^^^^^^^^^^^^^^^^
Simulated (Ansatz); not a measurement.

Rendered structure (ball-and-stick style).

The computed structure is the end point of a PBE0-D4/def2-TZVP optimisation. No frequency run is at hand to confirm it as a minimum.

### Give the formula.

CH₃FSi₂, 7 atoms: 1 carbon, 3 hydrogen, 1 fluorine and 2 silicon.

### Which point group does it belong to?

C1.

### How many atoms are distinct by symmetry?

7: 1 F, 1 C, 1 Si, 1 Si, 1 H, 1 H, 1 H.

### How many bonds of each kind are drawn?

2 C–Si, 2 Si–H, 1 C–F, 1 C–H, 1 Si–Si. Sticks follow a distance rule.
^^^^^^^^^^^^^^^^

» Assigned task: Could you please copy the lines above exactly, beginning at the first and ending at the line that contains "### How many bonds of each kind are drawn?"?

» Worked solution:
Simulated (Ansatz); not a measurement.

Rendered structure (ball-and-stick style).

The computed structure is the end point of a PBE0-D4/def2-TZVP optimisation. No frequency run is at hand to confirm it as a minimum.

### Give the formula.

CH₃FSi₂, 7 atoms: 1 carbon, 3 hydrogen, 1 fluorine and 2 silicon.

### Which point group does it belong to?

C1.

### How many atoms are distinct by symmetry?

7: 1 F, 1 C, 1 Si, 1 Si, 1 H, 1 H, 1 H.

### How many bonds of each kind are drawn?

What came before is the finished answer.